## REQUIRED ACTION
Your job with the data below: print everything from the line that holds "3 geometries from" down to the line that holds "These are results", ends included, exactly, and nothing else.

(Beginning of RECORDS SHOWN)

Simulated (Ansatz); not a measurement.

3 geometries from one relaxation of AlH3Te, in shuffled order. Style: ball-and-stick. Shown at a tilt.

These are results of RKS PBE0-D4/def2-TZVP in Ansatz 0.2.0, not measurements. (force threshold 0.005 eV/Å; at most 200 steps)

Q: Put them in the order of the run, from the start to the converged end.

(End of RECORDS SHOWN)

## WRITTEN REPLY
3 geometries from one relaxation of AlH3Te, in shuffled order. Style: ball-and-stick. Shown at a tilt.

These are results of RKS PBE0-D4/def2-TZVP in Ansatz 0.2.0, not measurements. (force threshold 0.005 eV/Å; at most 200 steps)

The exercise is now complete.